◆ **Requirement**:
Write out every entry once more, character for character.

START Provided information

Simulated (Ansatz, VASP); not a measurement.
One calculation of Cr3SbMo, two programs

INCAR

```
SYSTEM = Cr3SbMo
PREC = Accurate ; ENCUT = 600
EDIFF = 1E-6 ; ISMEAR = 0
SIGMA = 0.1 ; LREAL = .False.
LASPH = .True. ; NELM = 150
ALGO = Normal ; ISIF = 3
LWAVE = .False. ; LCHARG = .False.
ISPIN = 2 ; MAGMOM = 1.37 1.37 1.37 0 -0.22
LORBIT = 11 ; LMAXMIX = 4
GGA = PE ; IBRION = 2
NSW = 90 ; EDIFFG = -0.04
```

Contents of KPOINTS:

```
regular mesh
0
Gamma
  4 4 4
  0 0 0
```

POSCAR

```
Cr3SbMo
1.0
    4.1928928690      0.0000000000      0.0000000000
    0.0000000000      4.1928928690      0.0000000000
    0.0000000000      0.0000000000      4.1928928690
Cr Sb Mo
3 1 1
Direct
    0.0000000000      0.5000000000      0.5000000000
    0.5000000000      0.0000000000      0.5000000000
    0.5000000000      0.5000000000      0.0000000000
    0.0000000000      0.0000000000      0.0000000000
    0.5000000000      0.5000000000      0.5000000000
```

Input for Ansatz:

END Provided information

◆ **Answer space**:
Simulated (Ansatz, VASP); not a measurement.
One calculation of Cr3SbMo, two programs

INCAR

```
SYSTEM = Cr3SbMo
PREC = Accurate ; ENCUT = 600
EDIFF = 1E-6 ; ISMEAR = 0
SIGMA = 0.1 ; LREAL = .False.
LASPH = .True. ; NELM = 150
ALGO = Normal ; ISIF = 3
LWAVE = .False. ; LCHARG = .False.
ISPIN = 2 ; MAGMOM = 1.37 1.37 1.37 0 -0.22
LORBIT = 11 ; LMAXMIX = 4
GGA = PE ; IBRION = 2
NSW = 90 ; EDIFFG = -0.04
```

Contents of KPOINTS:

```
regular mesh
0
Gamma
  4 4 4
  0 0 0
```

POSCAR

```
Cr3SbMo
1.0
    4.1928928690      0.0000000000      0.0000000000
    0.0000000000      4.1928928690      0.0000000000
    0.0000000000      0.0000000000      4.1928928690
Cr Sb Mo
3 1 1
Direct
    0.0000000000      0.5000000000      0.5000000000
    0.5000000000      0.0000000000      0.5000000000
    0.5000000000      0.5000000000      0.0000000000
    0.0000000000      0.0000000000      0.0000000000
    0.5000000000      0.5000000000      0.5000000000
```

Input for Ansatz:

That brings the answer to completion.